Activity: Every word of the data below has to be copied faithfully.

###

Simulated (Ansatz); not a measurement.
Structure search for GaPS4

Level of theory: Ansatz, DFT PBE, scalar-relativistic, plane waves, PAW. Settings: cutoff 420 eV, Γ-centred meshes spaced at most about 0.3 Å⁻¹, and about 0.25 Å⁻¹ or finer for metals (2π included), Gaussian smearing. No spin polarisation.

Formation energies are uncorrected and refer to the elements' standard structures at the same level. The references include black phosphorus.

###

Written answer:
Simulated (Ansatz); not a measurement.
Structure search for GaPS4

Level of theory: Ansatz, DFT PBE, scalar-relativistic, plane waves, PAW. Settings: cutoff 420 eV, Γ-centred meshes spaced at most about 0.3 Å⁻¹, and about 0.25 Å⁻¹ or finer for metals (2π included), Gaussian smearing. No spin polarisation.

Formation energies are uncorrected and refer to the elements' standard structures at the same level. The references include black phosphorus.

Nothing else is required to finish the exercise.